> Assignment
Restrict the output to the lines below starting at the one that contains "Two geometries of" and ending at the one that contains "Question: Which of the two is the end point?", and restate them word for word, both ends included.

══════════════════════════════
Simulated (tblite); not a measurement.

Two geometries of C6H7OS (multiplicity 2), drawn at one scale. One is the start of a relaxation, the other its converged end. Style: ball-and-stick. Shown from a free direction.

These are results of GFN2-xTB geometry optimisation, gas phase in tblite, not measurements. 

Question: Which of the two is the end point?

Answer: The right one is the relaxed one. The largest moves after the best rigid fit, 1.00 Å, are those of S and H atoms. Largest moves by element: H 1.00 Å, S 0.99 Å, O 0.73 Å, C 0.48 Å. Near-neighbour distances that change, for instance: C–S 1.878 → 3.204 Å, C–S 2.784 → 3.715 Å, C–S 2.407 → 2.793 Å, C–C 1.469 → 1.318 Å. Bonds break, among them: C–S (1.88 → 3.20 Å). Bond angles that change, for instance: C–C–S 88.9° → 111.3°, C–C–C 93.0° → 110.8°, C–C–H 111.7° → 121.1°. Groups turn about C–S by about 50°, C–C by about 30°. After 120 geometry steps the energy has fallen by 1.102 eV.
══════════════════════════════

> Your solution
Two geometries of C6H7OS (multiplicity 2), drawn at one scale. One is the start of a relaxation, the other its converged end. Style: ball-and-stick. Shown from a free direction.

These are results of GFN2-xTB geometry optimisation, gas phase in tblite, not measurements. 

Question: Which of the two is the end point?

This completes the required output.